Study material
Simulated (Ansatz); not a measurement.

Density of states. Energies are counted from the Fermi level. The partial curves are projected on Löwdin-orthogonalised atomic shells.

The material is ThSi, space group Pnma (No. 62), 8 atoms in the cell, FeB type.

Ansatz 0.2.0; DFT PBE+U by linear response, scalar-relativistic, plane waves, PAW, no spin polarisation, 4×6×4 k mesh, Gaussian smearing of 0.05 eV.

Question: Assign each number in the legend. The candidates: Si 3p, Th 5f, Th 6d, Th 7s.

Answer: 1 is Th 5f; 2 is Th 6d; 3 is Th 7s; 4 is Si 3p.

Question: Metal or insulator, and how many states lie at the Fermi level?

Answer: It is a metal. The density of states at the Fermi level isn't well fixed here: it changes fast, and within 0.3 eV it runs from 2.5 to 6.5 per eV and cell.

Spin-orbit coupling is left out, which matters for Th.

Work item
Exactly as they stand, set down the lines from the top of the data through the line with "Question: Assign each".

Solution
Simulated (Ansatz); not a measurement.

Density of states. Energies are counted from the Fermi level. The partial curves are projected on Löwdin-orthogonalised atomic shells.

The material is ThSi, space group Pnma (No. 62), 8 atoms in the cell, FeB type.

Ansatz 0.2.0; DFT PBE+U by linear response, scalar-relativistic, plane waves, PAW, no spin polarisation, 4×6×4 k mesh, Gaussian smearing of 0.05 eV.

Question: Assign each number in the legend. The candidates: Si 3p, Th 5f, Th 6d, Th 7s.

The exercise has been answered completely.